- - - - -

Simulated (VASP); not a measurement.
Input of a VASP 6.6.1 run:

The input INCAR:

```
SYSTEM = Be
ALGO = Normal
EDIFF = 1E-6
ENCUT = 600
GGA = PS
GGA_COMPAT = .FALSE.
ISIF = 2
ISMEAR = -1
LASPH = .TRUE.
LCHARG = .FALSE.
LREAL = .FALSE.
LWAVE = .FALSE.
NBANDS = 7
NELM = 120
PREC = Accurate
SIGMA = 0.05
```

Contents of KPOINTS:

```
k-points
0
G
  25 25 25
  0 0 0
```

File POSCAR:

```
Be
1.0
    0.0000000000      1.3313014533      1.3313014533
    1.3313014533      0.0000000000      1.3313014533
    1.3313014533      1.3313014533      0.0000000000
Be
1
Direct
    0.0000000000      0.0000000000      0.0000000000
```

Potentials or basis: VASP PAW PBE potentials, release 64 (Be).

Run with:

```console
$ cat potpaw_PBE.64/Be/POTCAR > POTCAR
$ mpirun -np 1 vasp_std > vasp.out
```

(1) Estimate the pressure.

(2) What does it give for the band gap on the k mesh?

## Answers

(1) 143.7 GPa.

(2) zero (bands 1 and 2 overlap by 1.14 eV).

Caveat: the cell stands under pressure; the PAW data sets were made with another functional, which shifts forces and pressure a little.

- - - - -

*ASSIGNMENT*
Quote every line of the records above, from the first down to the one holding "(1) Estimate the pressure.", exactly as written.

*ANSWER SPACE*
Simulated (VASP); not a measurement.
Input of a VASP 6.6.1 run:

The input INCAR:

```
SYSTEM = Be
ALGO = Normal
EDIFF = 1E-6
ENCUT = 600
GGA = PS
GGA_COMPAT = .FALSE.
ISIF = 2
ISMEAR = -1
LASPH = .TRUE.
LCHARG = .FALSE.
LREAL = .FALSE.
LWAVE = .FALSE.
NBANDS = 7
NELM = 120
PREC = Accurate
SIGMA = 0.05
```

Contents of KPOINTS:

```
k-points
0
G
  25 25 25
  0 0 0
```

File POSCAR:

```
Be
1.0
    0.0000000000      1.3313014533      1.3313014533
    1.3313014533      0.0000000000      1.3313014533
    1.3313014533      1.3313014533      0.0000000000
Be
1
Direct
    0.0000000000      0.0000000000      0.0000000000
```

Potentials or basis: VASP PAW PBE potentials, release 64 (Be).

Run with:

```console
$ cat potpaw_PBE.64/Be/POTCAR > POTCAR
$ mpirun -np 1 vasp_std > vasp.out
```

(1) Estimate the pressure.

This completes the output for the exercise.